**BRIEF**
For this exercise, restate word for word only the lines from the first line of the data to the line containing "A dash marks".

- Opening Delimiter -

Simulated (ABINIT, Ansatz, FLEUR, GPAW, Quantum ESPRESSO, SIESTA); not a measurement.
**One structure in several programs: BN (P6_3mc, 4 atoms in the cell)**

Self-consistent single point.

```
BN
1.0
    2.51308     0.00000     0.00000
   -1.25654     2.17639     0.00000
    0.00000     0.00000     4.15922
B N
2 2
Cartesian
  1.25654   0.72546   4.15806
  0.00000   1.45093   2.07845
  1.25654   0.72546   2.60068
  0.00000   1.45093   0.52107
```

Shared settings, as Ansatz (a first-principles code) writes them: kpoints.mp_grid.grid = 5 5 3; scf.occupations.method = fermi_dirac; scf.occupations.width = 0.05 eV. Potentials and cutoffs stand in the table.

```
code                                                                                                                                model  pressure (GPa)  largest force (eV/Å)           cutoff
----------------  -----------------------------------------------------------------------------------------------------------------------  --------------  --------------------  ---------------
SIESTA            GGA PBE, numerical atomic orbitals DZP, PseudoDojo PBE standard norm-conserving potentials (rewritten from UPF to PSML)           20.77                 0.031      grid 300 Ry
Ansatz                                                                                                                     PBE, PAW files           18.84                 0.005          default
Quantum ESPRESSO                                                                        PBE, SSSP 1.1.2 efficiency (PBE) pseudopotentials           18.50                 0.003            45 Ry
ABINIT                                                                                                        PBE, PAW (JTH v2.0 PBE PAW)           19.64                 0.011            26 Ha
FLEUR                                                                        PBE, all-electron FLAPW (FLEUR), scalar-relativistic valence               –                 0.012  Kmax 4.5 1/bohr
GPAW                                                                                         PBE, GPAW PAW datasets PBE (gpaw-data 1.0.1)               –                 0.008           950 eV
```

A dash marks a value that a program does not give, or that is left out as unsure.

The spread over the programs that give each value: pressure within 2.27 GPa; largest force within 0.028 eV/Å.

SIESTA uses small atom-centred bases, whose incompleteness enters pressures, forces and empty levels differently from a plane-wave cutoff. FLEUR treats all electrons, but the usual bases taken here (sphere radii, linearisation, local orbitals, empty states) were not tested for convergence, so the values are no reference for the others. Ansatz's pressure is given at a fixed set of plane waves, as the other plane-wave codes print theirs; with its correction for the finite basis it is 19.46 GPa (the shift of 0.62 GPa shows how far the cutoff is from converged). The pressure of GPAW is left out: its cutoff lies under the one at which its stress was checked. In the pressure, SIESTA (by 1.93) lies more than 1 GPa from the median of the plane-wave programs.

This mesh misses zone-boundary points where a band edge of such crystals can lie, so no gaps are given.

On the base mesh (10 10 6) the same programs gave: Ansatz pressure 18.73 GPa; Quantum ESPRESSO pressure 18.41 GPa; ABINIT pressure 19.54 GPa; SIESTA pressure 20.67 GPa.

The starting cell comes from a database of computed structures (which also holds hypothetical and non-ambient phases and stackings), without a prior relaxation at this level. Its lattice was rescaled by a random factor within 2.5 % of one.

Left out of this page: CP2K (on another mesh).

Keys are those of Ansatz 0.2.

- Closing Delimiter -

**WORKED SOLUTION**
Simulated (ABINIT, Ansatz, FLEUR, GPAW, Quantum ESPRESSO, SIESTA); not a measurement.
**One structure in several programs: BN (P6_3mc, 4 atoms in the cell)**

Self-consistent single point.

```
BN
1.0
    2.51308     0.00000     0.00000
   -1.25654     2.17639     0.00000
    0.00000     0.00000     4.15922
B N
2 2
Cartesian
  1.25654   0.72546   4.15806
  0.00000   1.45093   2.07845
  1.25654   0.72546   2.60068
  0.00000   1.45093   0.52107
```

Shared settings, as Ansatz (a first-principles code) writes them: kpoints.mp_grid.grid = 5 5 3; scf.occupations.method = fermi_dirac; scf.occupations.width = 0.05 eV. Potentials and cutoffs stand in the table.

```
code                                                                                                                                model  pressure (GPa)  largest force (eV/Å)           cutoff
----------------  -----------------------------------------------------------------------------------------------------------------------  --------------  --------------------  ---------------
SIESTA            GGA PBE, numerical atomic orbitals DZP, PseudoDojo PBE standard norm-conserving potentials (rewritten from UPF to PSML)           20.77                 0.031      grid 300 Ry
Ansatz                                                                                                                     PBE, PAW files           18.84                 0.005          default
Quantum ESPRESSO                                                                        PBE, SSSP 1.1.2 efficiency (PBE) pseudopotentials           18.50                 0.003            45 Ry
ABINIT                                                                                                        PBE, PAW (JTH v2.0 PBE PAW)           19.64                 0.011            26 Ha
FLEUR                                                                        PBE, all-electron FLAPW (FLEUR), scalar-relativistic valence               –                 0.012  Kmax 4.5 1/bohr
GPAW                                                                                         PBE, GPAW PAW datasets PBE (gpaw-data 1.0.1)               –                 0.008           950 eV
```

A dash marks a value that a program does not give, or that is left out as unsure.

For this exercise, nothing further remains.